◇ ◇ ◇
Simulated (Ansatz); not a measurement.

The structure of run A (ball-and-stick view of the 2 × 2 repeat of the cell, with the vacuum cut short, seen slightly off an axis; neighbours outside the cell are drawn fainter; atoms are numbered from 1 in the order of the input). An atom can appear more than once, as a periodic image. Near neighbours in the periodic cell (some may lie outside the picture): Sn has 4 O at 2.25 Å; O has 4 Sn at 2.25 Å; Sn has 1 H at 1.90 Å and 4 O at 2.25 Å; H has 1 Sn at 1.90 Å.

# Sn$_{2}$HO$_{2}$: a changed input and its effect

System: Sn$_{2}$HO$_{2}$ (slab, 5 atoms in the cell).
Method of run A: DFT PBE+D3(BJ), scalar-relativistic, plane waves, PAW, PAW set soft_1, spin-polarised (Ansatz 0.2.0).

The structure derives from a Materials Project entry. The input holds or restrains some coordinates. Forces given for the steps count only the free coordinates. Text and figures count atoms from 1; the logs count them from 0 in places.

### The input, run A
◇ ◇ ◇

Out of the data above, set down the lines from the one with "and its effect" to the one with "Method of run", both included, exactly as written and with no additions.

## Your solution:
# Sn$_{2}$HO$_{2}$: a changed input and its effect

System: Sn$_{2}$HO$_{2}$ (slab, 5 atoms in the cell).
Method of run A: DFT PBE+D3(BJ), scalar-relativistic, plane waves, PAW, PAW set soft_1, spin-polarised (Ansatz 0.2.0).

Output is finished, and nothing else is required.